- **Work item**:
With the line that contains "the converged end.**" as the final line, return every line from the start of the data below exactly.

________
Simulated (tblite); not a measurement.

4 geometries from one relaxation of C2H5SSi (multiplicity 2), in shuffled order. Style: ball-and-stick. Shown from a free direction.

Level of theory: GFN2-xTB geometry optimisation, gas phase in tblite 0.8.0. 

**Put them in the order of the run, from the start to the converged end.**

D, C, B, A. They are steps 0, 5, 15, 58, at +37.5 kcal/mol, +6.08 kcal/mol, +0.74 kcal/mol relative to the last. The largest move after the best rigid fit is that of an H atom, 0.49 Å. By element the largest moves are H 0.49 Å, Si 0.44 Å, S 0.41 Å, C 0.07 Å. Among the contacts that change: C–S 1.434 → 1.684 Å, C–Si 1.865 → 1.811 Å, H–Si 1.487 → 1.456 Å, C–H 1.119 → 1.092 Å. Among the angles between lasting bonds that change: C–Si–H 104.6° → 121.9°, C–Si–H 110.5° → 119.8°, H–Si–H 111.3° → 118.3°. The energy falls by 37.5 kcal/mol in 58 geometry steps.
________

- **Answer section**:
Simulated (tblite); not a measurement.

4 geometries from one relaxation of C2H5SSi (multiplicity 2), in shuffled order. Style: ball-and-stick. Shown from a free direction.

Level of theory: GFN2-xTB geometry optimisation, gas phase in tblite 0.8.0. 

**Put them in the order of the run, from the start to the converged end.**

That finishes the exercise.